### Exercise
Only one stretch of the data below is wanted: the lines starting at the one with "Write the native" and ending at the one with "One way to write", both included, given again exactly.

### Data
——————————

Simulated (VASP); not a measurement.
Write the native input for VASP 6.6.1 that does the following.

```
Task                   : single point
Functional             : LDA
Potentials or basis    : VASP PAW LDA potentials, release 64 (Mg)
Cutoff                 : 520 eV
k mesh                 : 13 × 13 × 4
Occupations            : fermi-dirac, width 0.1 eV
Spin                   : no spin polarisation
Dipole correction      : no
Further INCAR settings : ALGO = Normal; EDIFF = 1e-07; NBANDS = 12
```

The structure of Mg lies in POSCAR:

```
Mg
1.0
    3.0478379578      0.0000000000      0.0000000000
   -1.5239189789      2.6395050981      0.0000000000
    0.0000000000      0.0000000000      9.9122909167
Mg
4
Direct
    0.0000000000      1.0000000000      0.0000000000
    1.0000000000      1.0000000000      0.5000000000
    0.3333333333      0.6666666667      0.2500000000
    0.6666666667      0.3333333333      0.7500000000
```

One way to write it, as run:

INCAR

——————————

### Your solution
Write the native input for VASP 6.6.1 that does the following.

```
Task                   : single point
Functional             : LDA
Potentials or basis    : VASP PAW LDA potentials, release 64 (Mg)
Cutoff                 : 520 eV
k mesh                 : 13 × 13 × 4
Occupations            : fermi-dirac, width 0.1 eV
Spin                   : no spin polarisation
Dipole correction      : no
Further INCAR settings : ALGO = Normal; EDIFF = 1e-07; NBANDS = 12
```

The structure of Mg lies in POSCAR:

```
Mg
1.0
    3.0478379578      0.0000000000      0.0000000000
   -1.5239189789      2.6395050981      0.0000000000
    0.0000000000      0.0000000000      9.9122909167
Mg
4
Direct
    0.0000000000      1.0000000000      0.0000000000
    1.0000000000      1.0000000000      0.5000000000
    0.3333333333      0.6666666667      0.2500000000
    0.6666666667      0.3333333333      0.7500000000
```

One way to write it, as run:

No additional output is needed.